* Task item: When you answer, give every record back exactly as written.

============================================================

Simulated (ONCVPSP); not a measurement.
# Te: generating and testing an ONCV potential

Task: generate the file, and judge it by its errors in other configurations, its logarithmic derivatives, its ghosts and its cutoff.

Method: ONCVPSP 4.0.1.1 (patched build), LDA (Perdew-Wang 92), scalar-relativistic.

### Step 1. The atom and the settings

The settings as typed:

============================================================

* Your solution:
Simulated (ONCVPSP); not a measurement.
# Te: generating and testing an ONCV potential

Task: generate the file, and judge it by its errors in other configurations, its logarithmic derivatives, its ghosts and its cutoff.

Method: ONCVPSP 4.0.1.1 (patched build), LDA (Perdew-Wang 92), scalar-relativistic.

### Step 1. The atom and the settings

The settings as typed:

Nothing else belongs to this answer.